Information given:
────────────────
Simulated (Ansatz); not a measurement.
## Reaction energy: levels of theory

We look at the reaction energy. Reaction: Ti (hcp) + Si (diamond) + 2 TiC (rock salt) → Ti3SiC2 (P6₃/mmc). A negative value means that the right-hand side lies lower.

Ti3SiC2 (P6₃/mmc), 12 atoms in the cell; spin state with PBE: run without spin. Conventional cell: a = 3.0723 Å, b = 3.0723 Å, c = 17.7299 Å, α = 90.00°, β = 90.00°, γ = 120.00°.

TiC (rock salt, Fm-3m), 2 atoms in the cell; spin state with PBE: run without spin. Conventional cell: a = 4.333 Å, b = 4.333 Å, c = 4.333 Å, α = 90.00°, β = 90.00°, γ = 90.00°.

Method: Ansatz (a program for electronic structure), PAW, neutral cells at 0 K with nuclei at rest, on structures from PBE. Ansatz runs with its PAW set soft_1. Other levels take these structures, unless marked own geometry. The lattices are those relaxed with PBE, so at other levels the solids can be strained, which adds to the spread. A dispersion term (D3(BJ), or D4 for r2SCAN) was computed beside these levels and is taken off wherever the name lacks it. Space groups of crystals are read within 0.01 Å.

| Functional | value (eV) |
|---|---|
────────────────

Activity:
An exact copy of the listing above is what is wanted.

Exercise output:
Simulated (Ansatz); not a measurement.
## Reaction energy: levels of theory

We look at the reaction energy. Reaction: Ti (hcp) + Si (diamond) + 2 TiC (rock salt) → Ti3SiC2 (P6₃/mmc). A negative value means that the right-hand side lies lower.

Ti3SiC2 (P6₃/mmc), 12 atoms in the cell; spin state with PBE: run without spin. Conventional cell: a = 3.0723 Å, b = 3.0723 Å, c = 17.7299 Å, α = 90.00°, β = 90.00°, γ = 120.00°.

TiC (rock salt, Fm-3m), 2 atoms in the cell; spin state with PBE: run without spin. Conventional cell: a = 4.333 Å, b = 4.333 Å, c = 4.333 Å, α = 90.00°, β = 90.00°, γ = 90.00°.

Method: Ansatz (a program for electronic structure), PAW, neutral cells at 0 K with nuclei at rest, on structures from PBE. Ansatz runs with its PAW set soft_1. Other levels take these structures, unless marked own geometry. The lattices are those relaxed with PBE, so at other levels the solids can be strained, which adds to the spread. A dispersion term (D3(BJ), or D4 for r2SCAN) was computed beside these levels and is taken off wherever the name lacks it. Space groups of crystals are read within 0.01 Å.

| Functional | value (eV) |
|---|---|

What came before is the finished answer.